*EXCERPTED RECORDS:*
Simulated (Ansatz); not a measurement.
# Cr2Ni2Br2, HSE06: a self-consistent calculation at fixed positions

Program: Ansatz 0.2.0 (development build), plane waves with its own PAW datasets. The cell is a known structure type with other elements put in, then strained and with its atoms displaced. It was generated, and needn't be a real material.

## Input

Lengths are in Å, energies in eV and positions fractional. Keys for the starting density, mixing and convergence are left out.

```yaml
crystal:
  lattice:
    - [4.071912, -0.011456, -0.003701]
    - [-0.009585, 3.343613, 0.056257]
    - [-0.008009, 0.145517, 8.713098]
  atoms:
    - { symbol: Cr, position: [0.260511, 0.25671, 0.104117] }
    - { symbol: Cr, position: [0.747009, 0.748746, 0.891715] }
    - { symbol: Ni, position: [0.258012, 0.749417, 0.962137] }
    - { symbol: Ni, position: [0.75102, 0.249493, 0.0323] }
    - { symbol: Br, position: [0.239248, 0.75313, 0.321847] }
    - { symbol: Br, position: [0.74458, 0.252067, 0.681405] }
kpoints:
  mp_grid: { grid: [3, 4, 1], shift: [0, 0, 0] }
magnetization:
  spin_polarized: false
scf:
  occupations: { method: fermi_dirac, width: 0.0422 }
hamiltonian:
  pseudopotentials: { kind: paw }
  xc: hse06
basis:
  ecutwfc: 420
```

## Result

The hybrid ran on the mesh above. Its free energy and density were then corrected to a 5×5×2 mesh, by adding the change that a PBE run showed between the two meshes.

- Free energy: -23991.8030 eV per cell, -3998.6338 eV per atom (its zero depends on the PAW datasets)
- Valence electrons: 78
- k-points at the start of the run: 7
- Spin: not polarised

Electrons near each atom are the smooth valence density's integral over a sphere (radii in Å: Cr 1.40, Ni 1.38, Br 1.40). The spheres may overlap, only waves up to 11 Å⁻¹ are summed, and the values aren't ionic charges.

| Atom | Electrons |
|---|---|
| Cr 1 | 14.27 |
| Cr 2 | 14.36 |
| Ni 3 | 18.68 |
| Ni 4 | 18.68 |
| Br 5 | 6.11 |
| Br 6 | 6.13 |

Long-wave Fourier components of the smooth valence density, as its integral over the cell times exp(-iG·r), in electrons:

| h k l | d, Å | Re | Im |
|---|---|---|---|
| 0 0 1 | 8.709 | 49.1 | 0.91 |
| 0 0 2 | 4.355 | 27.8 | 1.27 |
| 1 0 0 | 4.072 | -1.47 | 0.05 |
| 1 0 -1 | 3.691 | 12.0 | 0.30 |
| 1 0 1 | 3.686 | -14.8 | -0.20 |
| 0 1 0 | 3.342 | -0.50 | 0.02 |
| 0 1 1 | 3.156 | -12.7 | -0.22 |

*ACTION ITEM:* Return exactly the lines that run from the top of the listing above to the line containing "-1.47 | 0.05 |", please, keeping both end lines and leaving out everything else.

*EXERCISE SOLUTION:*
Simulated (Ansatz); not a measurement.
# Cr2Ni2Br2, HSE06: a self-consistent calculation at fixed positions

Program: Ansatz 0.2.0 (development build), plane waves with its own PAW datasets. The cell is a known structure type with other elements put in, then strained and with its atoms displaced. It was generated, and needn't be a real material.

## Input

Lengths are in Å, energies in eV and positions fractional. Keys for the starting density, mixing and convergence are left out.

```yaml
crystal:
  lattice:
    - [4.071912, -0.011456, -0.003701]
    - [-0.009585, 3.343613, 0.056257]
    - [-0.008009, 0.145517, 8.713098]
  atoms:
    - { symbol: Cr, position: [0.260511, 0.25671, 0.104117] }
    - { symbol: Cr, position: [0.747009, 0.748746, 0.891715] }
    - { symbol: Ni, position: [0.258012, 0.749417, 0.962137] }
    - { symbol: Ni, position: [0.75102, 0.249493, 0.0323] }
    - { symbol: Br, position: [0.239248, 0.75313, 0.321847] }
    - { symbol: Br, position: [0.74458, 0.252067, 0.681405] }
kpoints:
  mp_grid: { grid: [3, 4, 1], shift: [0, 0, 0] }
magnetization:
  spin_polarized: false
scf:
  occupations: { method: fermi_dirac, width: 0.0422 }
hamiltonian:
  pseudopotentials: { kind: paw }
  xc: hse06
basis:
  ecutwfc: 420
```

## Result

The hybrid ran on the mesh above. Its free energy and density were then corrected to a 5×5×2 mesh, by adding the change that a PBE run showed between the two meshes.

- Free energy: -23991.8030 eV per cell, -3998.6338 eV per atom (its zero depends on the PAW datasets)
- Valence electrons: 78
- k-points at the start of the run: 7
- Spin: not polarised

Electrons near each atom are the smooth valence density's integral over a sphere (radii in Å: Cr 1.40, Ni 1.38, Br 1.40). The spheres may overlap, only waves up to 11 Å⁻¹ are summed, and the values aren't ionic charges.

| Atom | Electrons |
|---|---|
| Cr 1 | 14.27 |
| Cr 2 | 14.36 |
| Ni 3 | 18.68 |
| Ni 4 | 18.68 |
| Br 5 | 6.11 |
| Br 6 | 6.13 |

Long-wave Fourier components of the smooth valence density, as its integral over the cell times exp(-iG·r), in electrons:

| h k l | d, Å | Re | Im |
|---|---|---|---|
| 0 0 1 | 8.709 | 49.1 | 0.91 |
| 0 0 2 | 4.355 | 27.8 | 1.27 |
| 1 0 0 | 4.072 | -1.47 | 0.05 |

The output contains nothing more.